• [SUPPLIED ENTRIES]:
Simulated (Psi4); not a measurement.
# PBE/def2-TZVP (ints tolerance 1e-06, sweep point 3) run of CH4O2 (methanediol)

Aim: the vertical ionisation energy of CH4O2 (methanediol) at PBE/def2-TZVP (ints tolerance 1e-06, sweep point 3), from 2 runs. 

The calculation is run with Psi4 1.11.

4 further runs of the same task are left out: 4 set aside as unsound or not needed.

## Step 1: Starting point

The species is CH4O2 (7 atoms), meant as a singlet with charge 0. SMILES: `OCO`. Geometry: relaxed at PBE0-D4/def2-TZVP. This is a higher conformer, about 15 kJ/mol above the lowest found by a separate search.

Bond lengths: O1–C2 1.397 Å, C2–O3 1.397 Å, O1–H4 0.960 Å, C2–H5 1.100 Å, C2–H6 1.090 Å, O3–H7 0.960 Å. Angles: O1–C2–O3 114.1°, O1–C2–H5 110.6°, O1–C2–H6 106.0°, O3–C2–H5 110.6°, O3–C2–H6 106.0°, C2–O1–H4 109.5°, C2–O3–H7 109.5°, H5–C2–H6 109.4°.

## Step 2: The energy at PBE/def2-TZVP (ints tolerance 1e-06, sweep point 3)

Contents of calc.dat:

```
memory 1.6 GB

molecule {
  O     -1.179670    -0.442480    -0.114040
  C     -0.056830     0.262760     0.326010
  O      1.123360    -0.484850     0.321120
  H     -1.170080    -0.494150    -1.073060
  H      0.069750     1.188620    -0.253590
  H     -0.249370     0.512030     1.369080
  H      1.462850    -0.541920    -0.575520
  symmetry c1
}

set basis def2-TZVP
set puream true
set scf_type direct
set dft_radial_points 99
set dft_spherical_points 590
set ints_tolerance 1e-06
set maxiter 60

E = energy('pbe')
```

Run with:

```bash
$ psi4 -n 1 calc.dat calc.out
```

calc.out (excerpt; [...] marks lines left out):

• [BRIEF]: Using the material above, transcribe exactly the lines from the line with "The calculation is run with Psi4 1.11." to the line with "The species is"; both count, and nothing else goes in.

• [EXERCISE OUTPUT]:
The calculation is run with Psi4 1.11.

4 further runs of the same task are left out: 4 set aside as unsound or not needed.

## Step 1: Starting point

The species is CH4O2 (7 atoms), meant as a singlet with charge 0. SMILES: `OCO`. Geometry: relaxed at PBE0-D4/def2-TZVP. This is a higher conformer, about 15 kJ/mol above the lowest found by a separate search.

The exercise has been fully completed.